-------- Input data --------

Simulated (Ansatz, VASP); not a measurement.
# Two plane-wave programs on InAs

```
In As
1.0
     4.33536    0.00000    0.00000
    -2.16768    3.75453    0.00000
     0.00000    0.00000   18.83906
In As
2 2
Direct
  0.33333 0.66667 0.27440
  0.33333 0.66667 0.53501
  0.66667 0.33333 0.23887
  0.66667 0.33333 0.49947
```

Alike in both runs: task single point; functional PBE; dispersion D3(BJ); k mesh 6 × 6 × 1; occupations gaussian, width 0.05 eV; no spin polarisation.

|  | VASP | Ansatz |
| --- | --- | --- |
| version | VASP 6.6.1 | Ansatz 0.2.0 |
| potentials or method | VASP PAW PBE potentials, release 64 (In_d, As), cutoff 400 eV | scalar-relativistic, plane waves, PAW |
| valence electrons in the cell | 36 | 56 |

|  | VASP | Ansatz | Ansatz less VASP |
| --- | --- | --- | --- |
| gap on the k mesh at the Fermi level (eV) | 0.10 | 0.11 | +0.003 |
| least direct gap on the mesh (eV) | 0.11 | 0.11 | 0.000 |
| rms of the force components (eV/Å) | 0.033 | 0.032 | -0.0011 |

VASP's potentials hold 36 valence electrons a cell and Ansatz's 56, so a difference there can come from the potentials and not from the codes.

--------

#### Assignment
Could you retype every record above exactly as written?

#### Written response
Simulated (Ansatz, VASP); not a measurement.
# Two plane-wave programs on InAs

```
In As
1.0
     4.33536    0.00000    0.00000
    -2.16768    3.75453    0.00000
     0.00000    0.00000   18.83906
In As
2 2
Direct
  0.33333 0.66667 0.27440
  0.33333 0.66667 0.53501
  0.66667 0.33333 0.23887
  0.66667 0.33333 0.49947
```

Alike in both runs: task single point; functional PBE; dispersion D3(BJ); k mesh 6 × 6 × 1; occupations gaussian, width 0.05 eV; no spin polarisation.

|  | VASP | Ansatz |
| --- | --- | --- |
| version | VASP 6.6.1 | Ansatz 0.2.0 |
| potentials or method | VASP PAW PBE potentials, release 64 (In_d, As), cutoff 400 eV | scalar-relativistic, plane waves, PAW |
| valence electrons in the cell | 36 | 56 |

|  | VASP | Ansatz | Ansatz less VASP |
| --- | --- | --- | --- |
| gap on the k mesh at the Fermi level (eV) | 0.10 | 0.11 | +0.003 |
| least direct gap on the mesh (eV) | 0.11 | 0.11 | 0.000 |
| rms of the force components (eV/Å) | 0.033 | 0.032 | -0.0011 |

VASP's potentials hold 36 valence electrons a cell and Ansatz's 56, so a difference there can come from the potentials and not from the codes.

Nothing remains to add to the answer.